-- Exercise --
Transcribe exactly the span of lines that begins the records and ends with the line holding "### Step 1. The structure", both boundary lines included.

===== Provided records

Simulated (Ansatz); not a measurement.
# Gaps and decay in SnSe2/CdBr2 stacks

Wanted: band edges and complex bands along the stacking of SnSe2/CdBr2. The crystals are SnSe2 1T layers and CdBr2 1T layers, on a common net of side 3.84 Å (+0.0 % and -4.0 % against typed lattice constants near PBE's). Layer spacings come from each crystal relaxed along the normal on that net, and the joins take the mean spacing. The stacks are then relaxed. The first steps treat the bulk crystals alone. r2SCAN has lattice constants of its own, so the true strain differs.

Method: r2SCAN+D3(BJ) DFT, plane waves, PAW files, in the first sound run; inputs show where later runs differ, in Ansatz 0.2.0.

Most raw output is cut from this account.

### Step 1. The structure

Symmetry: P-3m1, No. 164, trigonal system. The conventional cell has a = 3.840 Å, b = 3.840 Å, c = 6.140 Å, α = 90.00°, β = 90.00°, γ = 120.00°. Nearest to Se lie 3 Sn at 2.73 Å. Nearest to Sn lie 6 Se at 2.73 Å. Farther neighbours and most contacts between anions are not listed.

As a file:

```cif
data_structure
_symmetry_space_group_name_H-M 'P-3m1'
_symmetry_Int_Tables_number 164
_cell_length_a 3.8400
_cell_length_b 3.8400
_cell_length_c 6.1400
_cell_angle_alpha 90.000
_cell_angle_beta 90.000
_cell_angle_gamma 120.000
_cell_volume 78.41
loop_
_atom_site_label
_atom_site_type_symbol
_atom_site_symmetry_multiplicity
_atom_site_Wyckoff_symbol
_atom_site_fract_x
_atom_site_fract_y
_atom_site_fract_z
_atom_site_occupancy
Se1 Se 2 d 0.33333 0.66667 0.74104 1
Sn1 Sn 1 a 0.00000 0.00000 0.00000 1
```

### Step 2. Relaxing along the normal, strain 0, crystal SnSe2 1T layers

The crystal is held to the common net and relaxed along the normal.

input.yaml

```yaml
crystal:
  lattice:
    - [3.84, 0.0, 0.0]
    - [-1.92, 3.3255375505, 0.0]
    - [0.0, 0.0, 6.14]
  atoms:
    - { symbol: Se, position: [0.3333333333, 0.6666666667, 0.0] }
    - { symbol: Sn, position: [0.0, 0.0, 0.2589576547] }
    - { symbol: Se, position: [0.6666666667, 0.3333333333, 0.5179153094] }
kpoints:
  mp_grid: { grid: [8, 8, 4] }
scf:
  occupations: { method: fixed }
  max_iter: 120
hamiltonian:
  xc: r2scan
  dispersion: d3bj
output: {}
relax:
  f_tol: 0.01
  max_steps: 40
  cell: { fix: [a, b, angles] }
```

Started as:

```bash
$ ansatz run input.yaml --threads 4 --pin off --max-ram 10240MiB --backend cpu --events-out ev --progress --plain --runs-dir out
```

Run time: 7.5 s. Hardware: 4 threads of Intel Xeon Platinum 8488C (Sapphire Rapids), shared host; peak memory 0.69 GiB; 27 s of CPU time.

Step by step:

==========

-- Answer section --
Simulated (Ansatz); not a measurement.
# Gaps and decay in SnSe2/CdBr2 stacks

Wanted: band edges and complex bands along the stacking of SnSe2/CdBr2. The crystals are SnSe2 1T layers and CdBr2 1T layers, on a common net of side 3.84 Å (+0.0 % and -4.0 % against typed lattice constants near PBE's). Layer spacings come from each crystal relaxed along the normal on that net, and the joins take the mean spacing. The stacks are then relaxed. The first steps treat the bulk crystals alone. r2SCAN has lattice constants of its own, so the true strain differs.

Method: r2SCAN+D3(BJ) DFT, plane waves, PAW files, in the first sound run; inputs show where later runs differ, in Ansatz 0.2.0.

Most raw output is cut from this account.

### Step 1. The structure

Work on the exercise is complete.